Using the material below, return exactly the lines between the one holding "# Energy of" and the one holding "La (space group No. 223) is", inclusive, and no others.

──────── Data to examine

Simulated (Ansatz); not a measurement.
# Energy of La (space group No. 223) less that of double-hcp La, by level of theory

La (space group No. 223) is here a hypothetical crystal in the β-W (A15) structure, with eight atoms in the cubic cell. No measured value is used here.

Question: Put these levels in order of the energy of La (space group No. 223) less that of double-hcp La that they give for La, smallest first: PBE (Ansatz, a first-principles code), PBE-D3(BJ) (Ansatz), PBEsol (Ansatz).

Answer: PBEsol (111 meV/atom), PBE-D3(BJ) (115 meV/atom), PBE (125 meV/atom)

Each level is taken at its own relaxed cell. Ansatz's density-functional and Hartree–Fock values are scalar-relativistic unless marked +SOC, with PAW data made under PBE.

────────────────

**Result**.
# Energy of La (space group No. 223) less that of double-hcp La, by level of theory

La (space group No. 223) is here a hypothetical crystal in the β-W (A15) structure, with eight atoms in the cubic cell. No measured value is used here.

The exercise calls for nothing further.